* _Data shown_
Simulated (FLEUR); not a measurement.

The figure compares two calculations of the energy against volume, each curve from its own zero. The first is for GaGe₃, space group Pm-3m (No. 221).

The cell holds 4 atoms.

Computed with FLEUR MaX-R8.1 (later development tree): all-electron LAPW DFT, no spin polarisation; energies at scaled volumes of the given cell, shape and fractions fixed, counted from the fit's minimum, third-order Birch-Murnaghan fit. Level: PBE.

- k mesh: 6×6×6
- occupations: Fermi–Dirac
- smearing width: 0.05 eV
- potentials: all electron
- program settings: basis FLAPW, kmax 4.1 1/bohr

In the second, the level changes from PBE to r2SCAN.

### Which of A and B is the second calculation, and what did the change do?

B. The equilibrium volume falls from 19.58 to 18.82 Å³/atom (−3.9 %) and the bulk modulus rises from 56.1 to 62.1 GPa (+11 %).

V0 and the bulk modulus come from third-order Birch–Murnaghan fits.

* _Brief_
Every line in the records has to be written out again exactly.

* _Answer box_
Simulated (FLEUR); not a measurement.

The figure compares two calculations of the energy against volume, each curve from its own zero. The first is for GaGe₃, space group Pm-3m (No. 221).

The cell holds 4 atoms.

Computed with FLEUR MaX-R8.1 (later development tree): all-electron LAPW DFT, no spin polarisation; energies at scaled volumes of the given cell, shape and fractions fixed, counted from the fit's minimum, third-order Birch-Murnaghan fit. Level: PBE.

- k mesh: 6×6×6
- occupations: Fermi–Dirac
- smearing width: 0.05 eV
- potentials: all electron
- program settings: basis FLAPW, kmax 4.1 1/bohr

In the second, the level changes from PBE to r2SCAN.

### Which of A and B is the second calculation, and what did the change do?

B. The equilibrium volume falls from 19.58 to 18.82 Å³/atom (−3.9 %) and the bulk modulus rises from 56.1 to 62.1 GPa (+11 %).

V0 and the bulk modulus come from third-order Birch–Murnaghan fits.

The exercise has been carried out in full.